*** Block opens ***

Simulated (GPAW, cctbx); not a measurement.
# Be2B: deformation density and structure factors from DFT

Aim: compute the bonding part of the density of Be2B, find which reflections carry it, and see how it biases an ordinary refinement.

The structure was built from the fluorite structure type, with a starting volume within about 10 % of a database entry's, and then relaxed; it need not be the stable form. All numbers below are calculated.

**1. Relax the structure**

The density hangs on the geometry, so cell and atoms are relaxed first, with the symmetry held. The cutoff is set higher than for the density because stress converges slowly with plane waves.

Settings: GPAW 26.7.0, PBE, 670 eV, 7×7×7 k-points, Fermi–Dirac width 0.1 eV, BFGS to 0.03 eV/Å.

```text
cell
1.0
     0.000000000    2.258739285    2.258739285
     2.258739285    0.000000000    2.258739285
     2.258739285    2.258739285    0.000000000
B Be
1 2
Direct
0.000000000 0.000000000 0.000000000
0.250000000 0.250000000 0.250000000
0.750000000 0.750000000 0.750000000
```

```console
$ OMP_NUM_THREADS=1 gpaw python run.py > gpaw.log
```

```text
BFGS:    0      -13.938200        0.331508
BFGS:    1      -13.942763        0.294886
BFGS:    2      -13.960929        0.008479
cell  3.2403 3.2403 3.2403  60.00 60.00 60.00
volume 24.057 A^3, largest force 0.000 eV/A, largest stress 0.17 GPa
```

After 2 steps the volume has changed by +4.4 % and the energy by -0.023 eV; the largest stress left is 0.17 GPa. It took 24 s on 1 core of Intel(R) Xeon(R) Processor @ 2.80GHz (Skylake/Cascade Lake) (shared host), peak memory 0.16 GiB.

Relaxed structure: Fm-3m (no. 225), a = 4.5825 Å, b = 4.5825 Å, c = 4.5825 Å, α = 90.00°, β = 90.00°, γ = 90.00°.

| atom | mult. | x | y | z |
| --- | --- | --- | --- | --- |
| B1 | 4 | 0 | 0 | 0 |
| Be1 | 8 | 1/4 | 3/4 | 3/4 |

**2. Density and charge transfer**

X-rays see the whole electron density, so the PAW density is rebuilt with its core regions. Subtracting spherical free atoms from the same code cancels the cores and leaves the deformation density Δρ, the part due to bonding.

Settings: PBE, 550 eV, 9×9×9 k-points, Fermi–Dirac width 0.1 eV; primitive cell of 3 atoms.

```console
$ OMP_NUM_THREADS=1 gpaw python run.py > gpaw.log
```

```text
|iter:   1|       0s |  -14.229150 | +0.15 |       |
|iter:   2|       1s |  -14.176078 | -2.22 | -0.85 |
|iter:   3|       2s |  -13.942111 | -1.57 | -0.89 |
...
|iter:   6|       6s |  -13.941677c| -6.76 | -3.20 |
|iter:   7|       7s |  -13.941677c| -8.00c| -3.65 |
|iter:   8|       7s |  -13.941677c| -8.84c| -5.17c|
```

*** Block closes ***

* Assigned task:
Beginning at the first line above, repeat exactly until the line containing "Relax the structure**", which is included.

* Answer box:
Simulated (GPAW, cctbx); not a measurement.
# Be2B: deformation density and structure factors from DFT

Aim: compute the bonding part of the density of Be2B, find which reflections carry it, and see how it biases an ordinary refinement.

The structure was built from the fluorite structure type, with a starting volume within about 10 % of a database entry's, and then relaxed; it need not be the stable form. All numbers below are calculated.

**1. Relax the structure**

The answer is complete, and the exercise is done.